# Work item:
Emit an exact copy of the lines running from the start of the records to the line containing "Wall time 16", both included.

# Given entries:
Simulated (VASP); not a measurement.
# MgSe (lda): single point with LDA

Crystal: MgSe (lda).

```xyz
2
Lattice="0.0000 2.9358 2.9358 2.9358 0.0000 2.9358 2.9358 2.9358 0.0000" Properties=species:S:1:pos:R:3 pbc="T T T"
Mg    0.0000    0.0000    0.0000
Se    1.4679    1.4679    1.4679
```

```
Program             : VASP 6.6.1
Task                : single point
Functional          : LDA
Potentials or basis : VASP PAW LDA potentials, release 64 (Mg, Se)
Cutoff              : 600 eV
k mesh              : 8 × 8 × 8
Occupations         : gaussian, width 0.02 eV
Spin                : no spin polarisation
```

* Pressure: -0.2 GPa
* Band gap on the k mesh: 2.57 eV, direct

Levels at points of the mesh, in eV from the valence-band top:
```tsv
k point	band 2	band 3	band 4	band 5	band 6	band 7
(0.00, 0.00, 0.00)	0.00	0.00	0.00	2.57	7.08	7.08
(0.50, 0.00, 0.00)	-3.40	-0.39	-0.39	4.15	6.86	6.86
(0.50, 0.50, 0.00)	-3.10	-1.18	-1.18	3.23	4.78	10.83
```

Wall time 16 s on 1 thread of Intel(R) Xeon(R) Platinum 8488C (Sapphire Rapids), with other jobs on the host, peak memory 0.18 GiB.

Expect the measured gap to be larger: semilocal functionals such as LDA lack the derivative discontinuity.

# Written answer:
Simulated (VASP); not a measurement.
# MgSe (lda): single point with LDA

Crystal: MgSe (lda).

```xyz
2
Lattice="0.0000 2.9358 2.9358 2.9358 0.0000 2.9358 2.9358 2.9358 0.0000" Properties=species:S:1:pos:R:3 pbc="T T T"
Mg    0.0000    0.0000    0.0000
Se    1.4679    1.4679    1.4679
```

```
Program             : VASP 6.6.1
Task                : single point
Functional          : LDA
Potentials or basis : VASP PAW LDA potentials, release 64 (Mg, Se)
Cutoff              : 600 eV
k mesh              : 8 × 8 × 8
Occupations         : gaussian, width 0.02 eV
Spin                : no spin polarisation
```

* Pressure: -0.2 GPa
* Band gap on the k mesh: 2.57 eV, direct

Levels at points of the mesh, in eV from the valence-band top:
```tsv
k point	band 2	band 3	band 4	band 5	band 6	band 7
(0.00, 0.00, 0.00)	0.00	0.00	0.00	2.57	7.08	7.08
(0.50, 0.00, 0.00)	-3.40	-0.39	-0.39	4.15	6.86	6.86
(0.50, 0.50, 0.00)	-3.10	-1.18	-1.18	3.23	4.78	10.83
```

Wall time 16 s on 1 thread of Intel(R) Xeon(R) Platinum 8488C (Sapphire Rapids), with other jobs on the host, peak memory 0.18 GiB.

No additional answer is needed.